Information supplied →
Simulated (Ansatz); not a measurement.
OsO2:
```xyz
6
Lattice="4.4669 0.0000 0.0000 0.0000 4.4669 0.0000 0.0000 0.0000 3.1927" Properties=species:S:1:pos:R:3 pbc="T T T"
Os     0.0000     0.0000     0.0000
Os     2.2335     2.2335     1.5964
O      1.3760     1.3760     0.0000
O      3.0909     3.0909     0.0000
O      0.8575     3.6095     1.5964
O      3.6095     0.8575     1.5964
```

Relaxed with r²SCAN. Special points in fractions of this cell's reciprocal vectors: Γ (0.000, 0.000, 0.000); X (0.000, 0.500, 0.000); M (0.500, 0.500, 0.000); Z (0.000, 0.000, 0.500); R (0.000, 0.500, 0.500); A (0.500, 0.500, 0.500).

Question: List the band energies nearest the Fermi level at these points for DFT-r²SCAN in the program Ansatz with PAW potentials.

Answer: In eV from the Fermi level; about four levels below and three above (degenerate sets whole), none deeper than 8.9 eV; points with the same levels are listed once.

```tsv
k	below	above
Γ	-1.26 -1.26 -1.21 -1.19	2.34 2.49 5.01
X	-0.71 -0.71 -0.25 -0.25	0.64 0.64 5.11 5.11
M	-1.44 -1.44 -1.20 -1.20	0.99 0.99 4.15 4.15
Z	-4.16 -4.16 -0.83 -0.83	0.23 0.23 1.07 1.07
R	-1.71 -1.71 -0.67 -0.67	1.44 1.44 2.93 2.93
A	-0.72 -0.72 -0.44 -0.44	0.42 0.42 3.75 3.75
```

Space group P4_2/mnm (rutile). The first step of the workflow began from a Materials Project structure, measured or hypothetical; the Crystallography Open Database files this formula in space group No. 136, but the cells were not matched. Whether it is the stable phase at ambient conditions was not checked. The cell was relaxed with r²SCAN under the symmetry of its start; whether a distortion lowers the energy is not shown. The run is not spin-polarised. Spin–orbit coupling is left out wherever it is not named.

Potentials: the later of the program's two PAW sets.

Brief → Exactly as they appear, retype the lines from the start of the records through the line containing "Space group P4_2/mnm".

Task answer →
Simulated (Ansatz); not a measurement.
OsO2:
```xyz
6
Lattice="4.4669 0.0000 0.0000 0.0000 4.4669 0.0000 0.0000 0.0000 3.1927" Properties=species:S:1:pos:R:3 pbc="T T T"
Os     0.0000     0.0000     0.0000
Os     2.2335     2.2335     1.5964
O      1.3760     1.3760     0.0000
O      3.0909     3.0909     0.0000
O      0.8575     3.6095     1.5964
O      3.6095     0.8575     1.5964
```

Relaxed with r²SCAN. Special points in fractions of this cell's reciprocal vectors: Γ (0.000, 0.000, 0.000); X (0.000, 0.500, 0.000); M (0.500, 0.500, 0.000); Z (0.000, 0.000, 0.500); R (0.000, 0.500, 0.500); A (0.500, 0.500, 0.500).

Question: List the band energies nearest the Fermi level at these points for DFT-r²SCAN in the program Ansatz with PAW potentials.

Answer: In eV from the Fermi level; about four levels below and three above (degenerate sets whole), none deeper than 8.9 eV; points with the same levels are listed once.

```tsv
k	below	above
Γ	-1.26 -1.26 -1.21 -1.19	2.34 2.49 5.01
X	-0.71 -0.71 -0.25 -0.25	0.64 0.64 5.11 5.11
M	-1.44 -1.44 -1.20 -1.20	0.99 0.99 4.15 4.15
Z	-4.16 -4.16 -0.83 -0.83	0.23 0.23 1.07 1.07
R	-1.71 -1.71 -0.67 -0.67	1.44 1.44 2.93 2.93
A	-0.72 -0.72 -0.44 -0.44	0.42 0.42 3.75 3.75
```

Space group P4_2/mnm (rutile). The first step of the workflow began from a Materials Project structure, measured or hypothetical; the Crystallography Open Database files this formula in space group No. 136, but the cells were not matched. Whether it is the stable phase at ambient conditions was not checked. The cell was relaxed with r²SCAN under the symmetry of its start; whether a distortion lowers the energy is not shown. The run is not spin-polarised. Spin–orbit coupling is left out wherever it is not named.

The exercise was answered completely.